*Given records*:
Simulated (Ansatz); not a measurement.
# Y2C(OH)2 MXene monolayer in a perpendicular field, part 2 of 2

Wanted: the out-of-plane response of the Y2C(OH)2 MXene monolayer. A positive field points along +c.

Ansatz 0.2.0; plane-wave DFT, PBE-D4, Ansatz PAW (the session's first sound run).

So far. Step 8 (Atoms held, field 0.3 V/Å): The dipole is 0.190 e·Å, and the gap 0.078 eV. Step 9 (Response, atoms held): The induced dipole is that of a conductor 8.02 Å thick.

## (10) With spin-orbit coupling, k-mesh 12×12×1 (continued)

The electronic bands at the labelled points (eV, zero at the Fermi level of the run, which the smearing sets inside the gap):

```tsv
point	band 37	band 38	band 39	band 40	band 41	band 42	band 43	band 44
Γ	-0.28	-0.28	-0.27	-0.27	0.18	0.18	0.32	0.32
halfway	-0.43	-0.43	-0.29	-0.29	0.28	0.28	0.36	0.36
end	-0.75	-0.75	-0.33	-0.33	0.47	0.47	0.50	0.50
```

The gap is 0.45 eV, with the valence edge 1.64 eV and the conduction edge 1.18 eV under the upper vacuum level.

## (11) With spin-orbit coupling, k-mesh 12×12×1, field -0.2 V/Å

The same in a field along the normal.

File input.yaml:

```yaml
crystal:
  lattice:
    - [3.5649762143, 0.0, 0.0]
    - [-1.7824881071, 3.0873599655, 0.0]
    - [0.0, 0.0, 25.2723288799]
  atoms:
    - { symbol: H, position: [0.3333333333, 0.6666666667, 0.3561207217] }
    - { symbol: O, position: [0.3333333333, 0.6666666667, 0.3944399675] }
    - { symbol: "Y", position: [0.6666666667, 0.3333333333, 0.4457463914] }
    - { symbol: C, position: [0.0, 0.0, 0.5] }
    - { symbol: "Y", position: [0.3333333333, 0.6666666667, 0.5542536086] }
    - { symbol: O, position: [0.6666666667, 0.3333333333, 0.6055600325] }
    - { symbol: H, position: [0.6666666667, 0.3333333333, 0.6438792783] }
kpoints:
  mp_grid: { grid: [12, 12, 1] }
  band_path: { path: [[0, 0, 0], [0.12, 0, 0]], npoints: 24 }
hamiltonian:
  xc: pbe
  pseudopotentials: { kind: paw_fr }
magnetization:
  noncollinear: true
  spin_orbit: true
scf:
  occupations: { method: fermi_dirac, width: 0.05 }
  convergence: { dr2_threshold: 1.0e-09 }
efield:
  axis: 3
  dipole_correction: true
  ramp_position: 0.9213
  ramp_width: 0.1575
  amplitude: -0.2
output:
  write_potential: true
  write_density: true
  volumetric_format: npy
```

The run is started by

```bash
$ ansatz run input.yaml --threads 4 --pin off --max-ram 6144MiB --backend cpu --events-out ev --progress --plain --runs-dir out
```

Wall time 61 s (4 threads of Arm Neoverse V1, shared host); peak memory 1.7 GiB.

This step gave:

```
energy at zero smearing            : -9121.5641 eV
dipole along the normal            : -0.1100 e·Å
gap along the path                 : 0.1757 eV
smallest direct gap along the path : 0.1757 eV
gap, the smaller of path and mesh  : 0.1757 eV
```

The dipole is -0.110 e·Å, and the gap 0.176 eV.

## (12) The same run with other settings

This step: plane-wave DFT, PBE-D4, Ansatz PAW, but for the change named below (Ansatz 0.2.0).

*Required action*:
Leave out every line after the one with "The gap is 0.45". Reproduce the material above exactly from its first line through that line.

*Result*:
Simulated (Ansatz); not a measurement.
# Y2C(OH)2 MXene monolayer in a perpendicular field, part 2 of 2

Wanted: the out-of-plane response of the Y2C(OH)2 MXene monolayer. A positive field points along +c.

Ansatz 0.2.0; plane-wave DFT, PBE-D4, Ansatz PAW (the session's first sound run).

So far. Step 8 (Atoms held, field 0.3 V/Å): The dipole is 0.190 e·Å, and the gap 0.078 eV. Step 9 (Response, atoms held): The induced dipole is that of a conductor 8.02 Å thick.

## (10) With spin-orbit coupling, k-mesh 12×12×1 (continued)

The electronic bands at the labelled points (eV, zero at the Fermi level of the run, which the smearing sets inside the gap):

```tsv
point	band 37	band 38	band 39	band 40	band 41	band 42	band 43	band 44
Γ	-0.28	-0.28	-0.27	-0.27	0.18	0.18	0.32	0.32
halfway	-0.43	-0.43	-0.29	-0.29	0.28	0.28	0.36	0.36
end	-0.75	-0.75	-0.33	-0.33	0.47	0.47	0.50	0.50
```

The gap is 0.45 eV, with the valence edge 1.64 eV and the conduction edge 1.18 eV under the upper vacuum level.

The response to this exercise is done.